MATERIAL SUPPLIED |
------------------------------------
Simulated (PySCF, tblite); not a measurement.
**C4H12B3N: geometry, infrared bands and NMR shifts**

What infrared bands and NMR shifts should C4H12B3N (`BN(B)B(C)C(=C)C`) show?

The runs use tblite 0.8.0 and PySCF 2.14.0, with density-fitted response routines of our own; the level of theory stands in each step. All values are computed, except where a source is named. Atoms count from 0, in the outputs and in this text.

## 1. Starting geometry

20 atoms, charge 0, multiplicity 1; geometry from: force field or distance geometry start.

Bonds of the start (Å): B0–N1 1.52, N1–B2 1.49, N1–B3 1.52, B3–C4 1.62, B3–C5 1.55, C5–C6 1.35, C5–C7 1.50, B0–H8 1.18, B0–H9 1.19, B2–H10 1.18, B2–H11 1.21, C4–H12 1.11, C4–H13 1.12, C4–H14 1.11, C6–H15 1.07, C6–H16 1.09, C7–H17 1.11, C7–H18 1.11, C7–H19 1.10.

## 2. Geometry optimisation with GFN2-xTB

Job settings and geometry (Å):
------------------------------------

TASK ITEM |
The entries above must each be repeated exactly.

ANSWER AREA |
Simulated (PySCF, tblite); not a measurement.
**C4H12B3N: geometry, infrared bands and NMR shifts**

What infrared bands and NMR shifts should C4H12B3N (`BN(B)B(C)C(=C)C`) show?

The runs use tblite 0.8.0 and PySCF 2.14.0, with density-fitted response routines of our own; the level of theory stands in each step. All values are computed, except where a source is named. Atoms count from 0, in the outputs and in this text.

## 1. Starting geometry

20 atoms, charge 0, multiplicity 1; geometry from: force field or distance geometry start.

Bonds of the start (Å): B0–N1 1.52, N1–B2 1.49, N1–B3 1.52, B3–C4 1.62, B3–C5 1.55, C5–C6 1.35, C5–C7 1.50, B0–H8 1.18, B0–H9 1.19, B2–H10 1.18, B2–H11 1.21, C4–H12 1.11, C4–H13 1.12, C4–H14 1.11, C6–H15 1.07, C6–H16 1.09, C7–H17 1.11, C7–H18 1.11, C7–H19 1.10.

## 2. Geometry optimisation with GFN2-xTB

Job settings and geometry (Å):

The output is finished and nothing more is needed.